**Task item**: Print out the full listing, exactly.

**Records supplied**:
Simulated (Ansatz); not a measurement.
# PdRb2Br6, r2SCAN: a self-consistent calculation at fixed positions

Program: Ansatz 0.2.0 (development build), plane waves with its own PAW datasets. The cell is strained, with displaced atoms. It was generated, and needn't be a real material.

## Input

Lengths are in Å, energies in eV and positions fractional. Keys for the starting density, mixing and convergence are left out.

**Exercise response**:
Simulated (Ansatz); not a measurement.
# PdRb2Br6, r2SCAN: a self-consistent calculation at fixed positions

Program: Ansatz 0.2.0 (development build), plane waves with its own PAW datasets. The cell is strained, with displaced atoms. It was generated, and needn't be a real material.

## Input

Lengths are in Å, energies in eV and positions fractional. Keys for the starting density, mixing and convergence are left out.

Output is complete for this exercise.